=== Action item ===
Reproduce the lines of the listing exactly, beginning at the top, until the line with "It takes space" has been reproduced too.

□ □ □ □ □ □ □
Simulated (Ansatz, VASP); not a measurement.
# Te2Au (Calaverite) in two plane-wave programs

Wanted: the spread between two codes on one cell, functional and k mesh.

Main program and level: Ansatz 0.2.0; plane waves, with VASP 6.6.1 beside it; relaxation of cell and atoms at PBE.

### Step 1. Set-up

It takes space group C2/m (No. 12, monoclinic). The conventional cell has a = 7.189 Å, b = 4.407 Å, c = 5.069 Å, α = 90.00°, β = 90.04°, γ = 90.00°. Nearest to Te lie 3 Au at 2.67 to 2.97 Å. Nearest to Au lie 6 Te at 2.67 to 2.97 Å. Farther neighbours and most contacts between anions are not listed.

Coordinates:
□ □ □ □ □ □ □

=== Written solution ===
Simulated (Ansatz, VASP); not a measurement.
# Te2Au (Calaverite) in two plane-wave programs

Wanted: the spread between two codes on one cell, functional and k mesh.

Main program and level: Ansatz 0.2.0; plane waves, with VASP 6.6.1 beside it; relaxation of cell and atoms at PBE.

### Step 1. Set-up

It takes space group C2/m (No. 12, monoclinic). The conventional cell has a = 7.189 Å, b = 4.407 Å, c = 5.069 Å, α = 90.00°, β = 90.04°, γ = 90.00°. Nearest to Te lie 3 Au at 2.67 to 2.97 Å. Nearest to Au lie 6 Te at 2.67 to 2.97 Å. Farther neighbours and most contacts between anions are not listed.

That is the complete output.